● EXERCISE
Transcribe the records below exactly, from their first line through the line containing "It takes space". Omit every line after it.

Segment Open

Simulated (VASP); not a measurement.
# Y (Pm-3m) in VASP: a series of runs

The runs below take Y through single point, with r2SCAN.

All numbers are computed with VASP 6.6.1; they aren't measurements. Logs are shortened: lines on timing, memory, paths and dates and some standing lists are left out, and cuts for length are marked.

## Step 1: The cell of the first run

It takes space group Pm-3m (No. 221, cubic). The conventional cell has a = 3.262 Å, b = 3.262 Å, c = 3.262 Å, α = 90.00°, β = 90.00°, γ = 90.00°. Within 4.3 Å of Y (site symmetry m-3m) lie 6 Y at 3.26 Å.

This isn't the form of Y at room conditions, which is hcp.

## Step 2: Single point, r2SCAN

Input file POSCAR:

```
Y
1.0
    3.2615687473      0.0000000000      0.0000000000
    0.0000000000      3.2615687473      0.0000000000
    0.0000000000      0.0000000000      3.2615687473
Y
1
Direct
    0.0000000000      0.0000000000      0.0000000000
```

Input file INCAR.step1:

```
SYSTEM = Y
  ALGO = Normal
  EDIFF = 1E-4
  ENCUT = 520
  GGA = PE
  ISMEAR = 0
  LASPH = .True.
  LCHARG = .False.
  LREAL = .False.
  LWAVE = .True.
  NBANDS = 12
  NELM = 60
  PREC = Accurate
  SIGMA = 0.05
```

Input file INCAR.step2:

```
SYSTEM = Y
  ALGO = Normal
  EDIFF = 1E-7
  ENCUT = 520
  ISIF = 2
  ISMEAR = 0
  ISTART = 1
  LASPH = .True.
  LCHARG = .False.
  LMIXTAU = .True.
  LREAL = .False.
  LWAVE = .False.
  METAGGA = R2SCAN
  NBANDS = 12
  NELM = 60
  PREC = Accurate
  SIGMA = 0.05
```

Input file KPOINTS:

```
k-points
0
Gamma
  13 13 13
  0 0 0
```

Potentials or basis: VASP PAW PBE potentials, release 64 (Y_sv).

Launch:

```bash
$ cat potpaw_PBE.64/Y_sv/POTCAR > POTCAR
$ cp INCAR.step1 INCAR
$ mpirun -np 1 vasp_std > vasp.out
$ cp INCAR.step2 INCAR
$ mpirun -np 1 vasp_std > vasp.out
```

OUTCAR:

Segment Closed

● TASK OUTPUT
Simulated (VASP); not a measurement.
# Y (Pm-3m) in VASP: a series of runs

The runs below take Y through single point, with r2SCAN.

All numbers are computed with VASP 6.6.1; they aren't measurements. Logs are shortened: lines on timing, memory, paths and dates and some standing lists are left out, and cuts for length are marked.

## Step 1: The cell of the first run

It takes space group Pm-3m (No. 221, cubic). The conventional cell has a = 3.262 Å, b = 3.262 Å, c = 3.262 Å, α = 90.00°, β = 90.00°, γ = 90.00°. Within 4.3 Å of Y (site symmetry m-3m) lie 6 Y at 3.26 Å.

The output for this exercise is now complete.